» BRIEF:
Write out the data once more, exactly as it reads.

» THE DATA:
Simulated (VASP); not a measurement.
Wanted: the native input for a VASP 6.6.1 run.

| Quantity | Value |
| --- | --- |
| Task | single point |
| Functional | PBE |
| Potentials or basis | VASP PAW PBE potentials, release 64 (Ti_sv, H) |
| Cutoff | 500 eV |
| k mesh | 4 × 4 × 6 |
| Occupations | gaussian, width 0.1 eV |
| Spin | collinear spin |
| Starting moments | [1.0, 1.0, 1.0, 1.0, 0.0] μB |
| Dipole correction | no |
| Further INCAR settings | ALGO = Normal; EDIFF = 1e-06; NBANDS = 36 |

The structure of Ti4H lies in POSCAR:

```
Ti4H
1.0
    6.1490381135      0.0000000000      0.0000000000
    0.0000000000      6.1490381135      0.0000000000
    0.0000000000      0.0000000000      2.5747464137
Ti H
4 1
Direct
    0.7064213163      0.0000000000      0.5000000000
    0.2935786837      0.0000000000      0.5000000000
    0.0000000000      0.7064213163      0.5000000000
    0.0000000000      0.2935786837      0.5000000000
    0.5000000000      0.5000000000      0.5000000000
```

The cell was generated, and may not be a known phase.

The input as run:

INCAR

» ANSWER SPACE:
Simulated (VASP); not a measurement.
Wanted: the native input for a VASP 6.6.1 run.

| Quantity | Value |
| --- | --- |
| Task | single point |
| Functional | PBE |
| Potentials or basis | VASP PAW PBE potentials, release 64 (Ti_sv, H) |
| Cutoff | 500 eV |
| k mesh | 4 × 4 × 6 |
| Occupations | gaussian, width 0.1 eV |
| Spin | collinear spin |
| Starting moments | [1.0, 1.0, 1.0, 1.0, 0.0] μB |
| Dipole correction | no |
| Further INCAR settings | ALGO = Normal; EDIFF = 1e-06; NBANDS = 36 |

The structure of Ti4H lies in POSCAR:

```
Ti4H
1.0
    6.1490381135      0.0000000000      0.0000000000
    0.0000000000      6.1490381135      0.0000000000
    0.0000000000      0.0000000000      2.5747464137
Ti H
4 1
Direct
    0.7064213163      0.0000000000      0.5000000000
    0.2935786837      0.0000000000      0.5000000000
    0.0000000000      0.7064213163      0.5000000000
    0.0000000000      0.2935786837      0.5000000000
    0.5000000000      0.5000000000      0.5000000000
```

The cell was generated, and may not be a known phase.

The input as run:

INCAR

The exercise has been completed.